Data for analysis START

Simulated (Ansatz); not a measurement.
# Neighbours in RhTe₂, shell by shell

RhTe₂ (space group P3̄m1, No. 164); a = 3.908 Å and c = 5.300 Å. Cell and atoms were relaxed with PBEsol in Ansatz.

Data for analysis END

__Task item__.
Please restate every record shown above, word for word.

__Task answer__.
Simulated (Ansatz); not a measurement.
# Neighbours in RhTe₂, shell by shell

RhTe₂ (space group P3̄m1, No. 164); a = 3.908 Å and c = 5.300 Å. Cell and atoms were relaxed with PBEsol in Ansatz.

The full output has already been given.